* Work instruction:
The expected output is the complete listing, copied word for word.

= = = = = = =

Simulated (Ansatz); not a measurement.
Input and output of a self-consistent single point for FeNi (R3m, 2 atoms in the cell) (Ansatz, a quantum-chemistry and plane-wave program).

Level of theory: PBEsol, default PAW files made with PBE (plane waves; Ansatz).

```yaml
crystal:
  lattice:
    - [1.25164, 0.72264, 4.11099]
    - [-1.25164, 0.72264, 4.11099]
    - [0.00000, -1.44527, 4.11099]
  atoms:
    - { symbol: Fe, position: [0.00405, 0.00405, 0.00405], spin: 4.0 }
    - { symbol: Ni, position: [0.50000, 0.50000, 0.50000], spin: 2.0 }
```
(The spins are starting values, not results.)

= = = = = = =

* Answer box:
Simulated (Ansatz); not a measurement.
Input and output of a self-consistent single point for FeNi (R3m, 2 atoms in the cell) (Ansatz, a quantum-chemistry and plane-wave program).

Level of theory: PBEsol, default PAW files made with PBE (plane waves; Ansatz).

```yaml
crystal:
  lattice:
    - [1.25164, 0.72264, 4.11099]
    - [-1.25164, 0.72264, 4.11099]
    - [0.00000, -1.44527, 4.11099]
  atoms:
    - { symbol: Fe, position: [0.00405, 0.00405, 0.00405], spin: 4.0 }
    - { symbol: Ni, position: [0.50000, 0.50000, 0.50000], spin: 2.0 }
```
(The spins are starting values, not results.)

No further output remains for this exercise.